Provided material »
.....

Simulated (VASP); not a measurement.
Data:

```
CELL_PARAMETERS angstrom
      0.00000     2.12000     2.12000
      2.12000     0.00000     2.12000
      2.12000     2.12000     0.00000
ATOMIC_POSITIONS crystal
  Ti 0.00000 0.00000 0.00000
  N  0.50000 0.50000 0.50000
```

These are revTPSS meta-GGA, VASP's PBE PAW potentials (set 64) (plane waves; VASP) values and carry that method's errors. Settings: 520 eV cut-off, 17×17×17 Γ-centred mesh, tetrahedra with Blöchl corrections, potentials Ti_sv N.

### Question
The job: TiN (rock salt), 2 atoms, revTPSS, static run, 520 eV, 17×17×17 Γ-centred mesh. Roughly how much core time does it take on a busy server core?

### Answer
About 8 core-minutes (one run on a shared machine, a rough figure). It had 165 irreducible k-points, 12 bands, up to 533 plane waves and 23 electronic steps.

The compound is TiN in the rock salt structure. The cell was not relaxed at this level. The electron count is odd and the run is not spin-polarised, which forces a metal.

.....

Assigned task » Up to and including the line that contains "### Question", restate word for word every line of the entries, starting from the first.

Written answer »
Simulated (VASP); not a measurement.
Data:

```
CELL_PARAMETERS angstrom
      0.00000     2.12000     2.12000
      2.12000     0.00000     2.12000
      2.12000     2.12000     0.00000
ATOMIC_POSITIONS crystal
  Ti 0.00000 0.00000 0.00000
  N  0.50000 0.50000 0.50000
```

These are revTPSS meta-GGA, VASP's PBE PAW potentials (set 64) (plane waves; VASP) values and carry that method's errors. Settings: 520 eV cut-off, 17×17×17 Γ-centred mesh, tetrahedra with Blöchl corrections, potentials Ti_sv N.

### Question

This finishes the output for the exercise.